▶ _WORK ORDER_
All entries should be copied exactly, none left out.

▶ _THE DATA_
○ ○ ○ ○

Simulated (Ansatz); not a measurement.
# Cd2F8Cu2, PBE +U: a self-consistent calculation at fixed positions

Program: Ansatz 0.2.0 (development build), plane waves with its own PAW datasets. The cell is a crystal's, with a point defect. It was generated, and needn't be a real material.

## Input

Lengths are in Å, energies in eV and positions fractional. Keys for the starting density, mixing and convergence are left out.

○ ○ ○ ○

▶ _YOUR SOLUTION_
Simulated (Ansatz); not a measurement.
# Cd2F8Cu2, PBE +U: a self-consistent calculation at fixed positions

Program: Ansatz 0.2.0 (development build), plane waves with its own PAW datasets. The cell is a crystal's, with a point defect. It was generated, and needn't be a real material.

## Input

Lengths are in Å, energies in eV and positions fractional. Keys for the starting density, mixing and convergence are left out.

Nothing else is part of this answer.